### WORK REQUEST
Reproduce exactly the lines below, from the first through the one containing "### 1. The structure", and nothing more.

── STUDY MATERIAL
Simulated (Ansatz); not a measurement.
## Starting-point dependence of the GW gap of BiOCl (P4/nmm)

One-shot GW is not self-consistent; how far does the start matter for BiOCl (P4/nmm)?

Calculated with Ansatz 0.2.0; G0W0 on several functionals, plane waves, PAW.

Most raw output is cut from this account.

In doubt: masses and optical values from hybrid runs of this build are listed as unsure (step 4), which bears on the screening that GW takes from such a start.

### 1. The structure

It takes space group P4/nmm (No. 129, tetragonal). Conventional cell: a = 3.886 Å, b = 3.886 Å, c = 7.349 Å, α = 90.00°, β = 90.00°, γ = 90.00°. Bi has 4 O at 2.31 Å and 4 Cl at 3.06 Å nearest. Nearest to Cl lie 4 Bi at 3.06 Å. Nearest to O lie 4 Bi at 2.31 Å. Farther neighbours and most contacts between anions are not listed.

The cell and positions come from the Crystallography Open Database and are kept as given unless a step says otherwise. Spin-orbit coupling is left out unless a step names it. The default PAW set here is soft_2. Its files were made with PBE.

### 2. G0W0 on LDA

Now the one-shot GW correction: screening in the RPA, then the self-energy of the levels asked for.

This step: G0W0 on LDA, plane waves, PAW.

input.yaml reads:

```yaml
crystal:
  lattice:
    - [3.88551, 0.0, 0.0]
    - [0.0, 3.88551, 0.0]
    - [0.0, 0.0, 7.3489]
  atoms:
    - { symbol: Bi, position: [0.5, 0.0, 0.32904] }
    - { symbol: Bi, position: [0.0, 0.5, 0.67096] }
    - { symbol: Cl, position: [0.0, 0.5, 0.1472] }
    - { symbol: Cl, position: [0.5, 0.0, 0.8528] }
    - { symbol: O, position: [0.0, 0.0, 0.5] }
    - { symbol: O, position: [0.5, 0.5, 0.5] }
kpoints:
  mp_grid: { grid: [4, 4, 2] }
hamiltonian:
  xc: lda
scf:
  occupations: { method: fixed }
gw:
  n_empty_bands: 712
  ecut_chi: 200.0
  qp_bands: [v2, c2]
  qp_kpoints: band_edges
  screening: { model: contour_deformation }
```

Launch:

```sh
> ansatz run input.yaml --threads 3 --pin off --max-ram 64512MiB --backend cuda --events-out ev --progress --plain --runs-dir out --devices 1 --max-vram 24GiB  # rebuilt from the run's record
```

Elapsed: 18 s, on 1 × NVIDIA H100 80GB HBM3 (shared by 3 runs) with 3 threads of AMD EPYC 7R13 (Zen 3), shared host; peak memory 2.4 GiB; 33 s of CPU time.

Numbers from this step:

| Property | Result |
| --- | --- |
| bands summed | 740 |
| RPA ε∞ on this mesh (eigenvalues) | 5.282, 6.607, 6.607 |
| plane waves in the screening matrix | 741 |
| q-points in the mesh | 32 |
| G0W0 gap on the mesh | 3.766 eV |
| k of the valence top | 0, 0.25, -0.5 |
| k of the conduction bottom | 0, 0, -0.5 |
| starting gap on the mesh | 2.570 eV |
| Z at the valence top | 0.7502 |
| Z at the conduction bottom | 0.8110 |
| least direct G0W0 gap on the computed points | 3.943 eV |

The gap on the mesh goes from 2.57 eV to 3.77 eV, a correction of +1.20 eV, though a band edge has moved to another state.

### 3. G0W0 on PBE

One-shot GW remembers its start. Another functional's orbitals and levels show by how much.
────

### RESPONSE AREA
Simulated (Ansatz); not a measurement.
## Starting-point dependence of the GW gap of BiOCl (P4/nmm)

One-shot GW is not self-consistent; how far does the start matter for BiOCl (P4/nmm)?

Calculated with Ansatz 0.2.0; G0W0 on several functionals, plane waves, PAW.

Most raw output is cut from this account.

In doubt: masses and optical values from hybrid runs of this build are listed as unsure (step 4), which bears on the screening that GW takes from such a start.

### 1. The structure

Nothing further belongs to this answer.